> [WORK TASK] Please retype all the records below exactly as they read.

====== RECORD EXCERPTS ======

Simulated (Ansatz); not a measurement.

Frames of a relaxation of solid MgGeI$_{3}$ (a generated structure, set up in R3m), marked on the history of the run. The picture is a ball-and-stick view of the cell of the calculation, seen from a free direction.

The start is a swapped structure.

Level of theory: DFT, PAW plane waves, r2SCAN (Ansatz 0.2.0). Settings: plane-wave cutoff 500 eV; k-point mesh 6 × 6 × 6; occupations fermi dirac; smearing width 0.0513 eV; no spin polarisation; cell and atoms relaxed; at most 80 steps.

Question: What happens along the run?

======

> [YOUR SOLUTION]
Simulated (Ansatz); not a measurement.

Frames of a relaxation of solid MgGeI$_{3}$ (a generated structure, set up in R3m), marked on the history of the run. The picture is a ball-and-stick view of the cell of the calculation, seen from a free direction.

The start is a swapped structure.

Level of theory: DFT, PAW plane waves, r2SCAN (Ansatz 0.2.0). Settings: plane-wave cutoff 500 eV; k-point mesh 6 × 6 × 6; occupations fermi dirac; smearing width 0.0513 eV; no spin polarisation; cell and atoms relaxed; at most 80 steps.

Question: What happens along the run?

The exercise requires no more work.